WORK ITEM:
Retype all of the entries word for word.

DATA PROVIDED:
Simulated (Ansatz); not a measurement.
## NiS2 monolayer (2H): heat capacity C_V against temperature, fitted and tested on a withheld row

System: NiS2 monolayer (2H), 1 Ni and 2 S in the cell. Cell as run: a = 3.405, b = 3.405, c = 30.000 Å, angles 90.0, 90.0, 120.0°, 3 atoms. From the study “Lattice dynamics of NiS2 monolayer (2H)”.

WRITTEN SOLUTION:
Simulated (Ansatz); not a measurement.
## NiS2 monolayer (2H): heat capacity C_V against temperature, fitted and tested on a withheld row

System: NiS2 monolayer (2H), 1 Ni and 2 S in the cell. Cell as run: a = 3.405, b = 3.405, c = 30.000 Å, angles 90.0, 90.0, 120.0°, 3 atoms. From the study “Lattice dynamics of NiS2 monolayer (2H)”.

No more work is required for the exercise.